Requirement:
From the line with "The values are" through the line with "The volume per", repeat the entries verbatim, both end lines included, and add nothing.

Supplied entries:

^^^^^^^^

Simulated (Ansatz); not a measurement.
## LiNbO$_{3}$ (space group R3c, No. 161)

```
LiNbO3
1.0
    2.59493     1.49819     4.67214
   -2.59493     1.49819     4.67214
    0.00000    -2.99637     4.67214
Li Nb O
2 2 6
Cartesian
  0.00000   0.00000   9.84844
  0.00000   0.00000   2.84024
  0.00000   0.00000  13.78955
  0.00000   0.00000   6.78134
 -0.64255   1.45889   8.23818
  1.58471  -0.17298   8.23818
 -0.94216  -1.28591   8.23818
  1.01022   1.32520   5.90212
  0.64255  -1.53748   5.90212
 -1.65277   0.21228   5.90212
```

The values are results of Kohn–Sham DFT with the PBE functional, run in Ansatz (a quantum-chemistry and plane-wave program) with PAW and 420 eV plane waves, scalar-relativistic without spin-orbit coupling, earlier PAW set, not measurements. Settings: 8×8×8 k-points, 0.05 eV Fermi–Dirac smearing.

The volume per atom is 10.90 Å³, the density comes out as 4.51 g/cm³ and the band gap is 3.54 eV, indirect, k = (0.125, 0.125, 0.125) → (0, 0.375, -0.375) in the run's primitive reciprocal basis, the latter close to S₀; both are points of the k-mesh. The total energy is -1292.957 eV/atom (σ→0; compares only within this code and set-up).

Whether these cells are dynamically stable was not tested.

^^^^^^^^

Exercise solution:
The values are results of Kohn–Sham DFT with the PBE functional, run in Ansatz (a quantum-chemistry and plane-wave program) with PAW and 420 eV plane waves, scalar-relativistic without spin-orbit coupling, earlier PAW set, not measurements. Settings: 8×8×8 k-points, 0.05 eV Fermi–Dirac smearing.

The volume per atom is 10.90 Å³, the density comes out as 4.51 g/cm³ and the band gap is 3.54 eV, indirect, k = (0.125, 0.125, 0.125) → (0, 0.375, -0.375) in the run's primitive reciprocal basis, the latter close to S₀; both are points of the k-mesh. The total energy is -1292.957 eV/atom (σ→0; compares only within this code and set-up).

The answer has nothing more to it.